Every line from the first one in the listing down to the line with "The geometry comes" should be restated word for word.

Top of Record excerpts
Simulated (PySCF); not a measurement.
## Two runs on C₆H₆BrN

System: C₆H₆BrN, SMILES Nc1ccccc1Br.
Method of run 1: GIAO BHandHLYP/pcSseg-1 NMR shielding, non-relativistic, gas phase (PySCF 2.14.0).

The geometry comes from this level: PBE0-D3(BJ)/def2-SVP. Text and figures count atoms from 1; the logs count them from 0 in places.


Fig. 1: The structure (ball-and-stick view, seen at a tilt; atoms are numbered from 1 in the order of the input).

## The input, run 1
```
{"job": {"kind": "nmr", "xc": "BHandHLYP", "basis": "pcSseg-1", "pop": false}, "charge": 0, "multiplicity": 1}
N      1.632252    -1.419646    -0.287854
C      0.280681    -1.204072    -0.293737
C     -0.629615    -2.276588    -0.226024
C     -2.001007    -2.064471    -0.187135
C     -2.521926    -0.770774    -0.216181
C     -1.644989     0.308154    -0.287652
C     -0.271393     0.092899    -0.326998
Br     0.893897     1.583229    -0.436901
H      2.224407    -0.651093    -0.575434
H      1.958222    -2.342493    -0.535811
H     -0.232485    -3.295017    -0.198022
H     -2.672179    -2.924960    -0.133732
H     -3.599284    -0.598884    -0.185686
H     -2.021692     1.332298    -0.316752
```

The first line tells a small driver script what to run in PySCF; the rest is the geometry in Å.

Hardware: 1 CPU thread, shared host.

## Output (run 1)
Bottom of Record excerpts

■ **Exercise solution**
Simulated (PySCF); not a measurement.
## Two runs on C₆H₆BrN

System: C₆H₆BrN, SMILES Nc1ccccc1Br.
Method of run 1: GIAO BHandHLYP/pcSseg-1 NMR shielding, non-relativistic, gas phase (PySCF 2.14.0).

The geometry comes from this level: PBE0-D3(BJ)/def2-SVP. Text and figures count atoms from 1; the logs count them from 0 in places.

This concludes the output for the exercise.